ASSIGNMENT:
Print every line below. Match each one exactly.

DATA SECTION:
......

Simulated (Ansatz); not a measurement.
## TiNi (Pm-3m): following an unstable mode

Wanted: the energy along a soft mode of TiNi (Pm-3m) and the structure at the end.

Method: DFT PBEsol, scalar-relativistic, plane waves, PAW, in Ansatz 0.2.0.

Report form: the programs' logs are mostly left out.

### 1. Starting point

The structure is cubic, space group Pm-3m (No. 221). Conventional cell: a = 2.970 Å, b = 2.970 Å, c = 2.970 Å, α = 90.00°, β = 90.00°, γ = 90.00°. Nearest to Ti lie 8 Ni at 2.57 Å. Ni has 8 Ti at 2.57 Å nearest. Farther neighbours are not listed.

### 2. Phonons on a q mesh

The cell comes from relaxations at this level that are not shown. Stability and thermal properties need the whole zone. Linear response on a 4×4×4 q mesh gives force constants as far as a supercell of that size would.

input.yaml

......

TASK ANSWER:
Simulated (Ansatz); not a measurement.
## TiNi (Pm-3m): following an unstable mode

Wanted: the energy along a soft mode of TiNi (Pm-3m) and the structure at the end.

Method: DFT PBEsol, scalar-relativistic, plane waves, PAW, in Ansatz 0.2.0.

Report form: the programs' logs are mostly left out.

### 1. Starting point

The structure is cubic, space group Pm-3m (No. 221). Conventional cell: a = 2.970 Å, b = 2.970 Å, c = 2.970 Å, α = 90.00°, β = 90.00°, γ = 90.00°. Nearest to Ti lie 8 Ni at 2.57 Å. Ni has 8 Ti at 2.57 Å nearest. Farther neighbours are not listed.

### 2. Phonons on a q mesh

The cell comes from relaxations at this level that are not shown. Stability and thermal properties need the whole zone. Linear response on a 4×4×4 q mesh gives force constants as far as a supercell of that size would.

input.yaml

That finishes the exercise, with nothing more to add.